- [DATA PROVIDED]
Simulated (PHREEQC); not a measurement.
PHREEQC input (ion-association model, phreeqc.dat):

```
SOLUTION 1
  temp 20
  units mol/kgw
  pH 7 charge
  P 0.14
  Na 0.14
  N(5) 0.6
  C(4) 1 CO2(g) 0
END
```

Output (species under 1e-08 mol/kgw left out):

- [BRIEF] Print all of the entries exactly, leaving nothing out.

- [TASK OUTPUT]
Simulated (PHREEQC); not a measurement.
PHREEQC input (ion-association model, phreeqc.dat):

```
SOLUTION 1
  temp 20
  units mol/kgw
  pH 7 charge
  P 0.14
  Na 0.14
  N(5) 0.6
  C(4) 1 CO2(g) 0
END
```

Output (species under 1e-08 mol/kgw left out):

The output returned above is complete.